Transcribe the full listing, keeping every word as it stands.

─── DATA

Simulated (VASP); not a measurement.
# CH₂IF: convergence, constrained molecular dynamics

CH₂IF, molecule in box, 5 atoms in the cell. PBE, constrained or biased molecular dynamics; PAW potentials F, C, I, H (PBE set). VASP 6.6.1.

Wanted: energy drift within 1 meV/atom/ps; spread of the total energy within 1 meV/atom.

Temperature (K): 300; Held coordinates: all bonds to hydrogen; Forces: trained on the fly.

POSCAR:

──────

EXERCISE OUTPUT.
Simulated (VASP); not a measurement.
# CH₂IF: convergence, constrained molecular dynamics

CH₂IF, molecule in box, 5 atoms in the cell. PBE, constrained or biased molecular dynamics; PAW potentials F, C, I, H (PBE set). VASP 6.6.1.

Wanted: energy drift within 1 meV/atom/ps; spread of the total energy within 1 meV/atom.

Temperature (K): 300; Held coordinates: all bonds to hydrogen; Forces: trained on the fly.

POSCAR:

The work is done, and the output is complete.